**Extracted entries:**
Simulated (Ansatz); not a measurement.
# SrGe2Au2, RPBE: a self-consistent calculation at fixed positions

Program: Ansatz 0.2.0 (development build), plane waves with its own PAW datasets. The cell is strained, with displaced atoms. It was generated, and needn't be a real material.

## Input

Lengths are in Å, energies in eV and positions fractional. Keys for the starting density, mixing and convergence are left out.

**Assigned task:**
Copy out the records shown above, every one, exactly.

**Task result:**
Simulated (Ansatz); not a measurement.
# SrGe2Au2, RPBE: a self-consistent calculation at fixed positions

Program: Ansatz 0.2.0 (development build), plane waves with its own PAW datasets. The cell is strained, with displaced atoms. It was generated, and needn't be a real material.

## Input

Lengths are in Å, energies in eV and positions fractional. Keys for the starting density, mixing and convergence are left out.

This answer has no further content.